Material provided:
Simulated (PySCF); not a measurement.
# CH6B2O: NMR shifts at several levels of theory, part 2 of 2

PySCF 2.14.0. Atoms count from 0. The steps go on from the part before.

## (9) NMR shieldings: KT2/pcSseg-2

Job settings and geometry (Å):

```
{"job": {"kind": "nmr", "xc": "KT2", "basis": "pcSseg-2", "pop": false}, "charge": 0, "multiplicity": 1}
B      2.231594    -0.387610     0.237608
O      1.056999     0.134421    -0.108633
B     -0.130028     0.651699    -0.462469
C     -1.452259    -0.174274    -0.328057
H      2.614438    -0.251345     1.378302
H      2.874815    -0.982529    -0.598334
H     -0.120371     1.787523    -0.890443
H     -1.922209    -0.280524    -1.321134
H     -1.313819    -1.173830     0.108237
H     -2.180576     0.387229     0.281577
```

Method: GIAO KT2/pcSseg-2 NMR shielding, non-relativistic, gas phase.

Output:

Work task: An exact transcription of the data above is required.

Task output:
Simulated (PySCF); not a measurement.
# CH6B2O: NMR shifts at several levels of theory, part 2 of 2

PySCF 2.14.0. Atoms count from 0. The steps go on from the part before.

## (9) NMR shieldings: KT2/pcSseg-2

Job settings and geometry (Å):

```
{"job": {"kind": "nmr", "xc": "KT2", "basis": "pcSseg-2", "pop": false}, "charge": 0, "multiplicity": 1}
B      2.231594    -0.387610     0.237608
O      1.056999     0.134421    -0.108633
B     -0.130028     0.651699    -0.462469
C     -1.452259    -0.174274    -0.328057
H      2.614438    -0.251345     1.378302
H      2.874815    -0.982529    -0.598334
H     -0.120371     1.787523    -0.890443
H     -1.922209    -0.280524    -1.321134
H     -1.313819    -1.173830     0.108237
H     -2.180576     0.387229     0.281577
```

Method: GIAO KT2/pcSseg-2 NMR shielding, non-relativistic, gas phase.

Output:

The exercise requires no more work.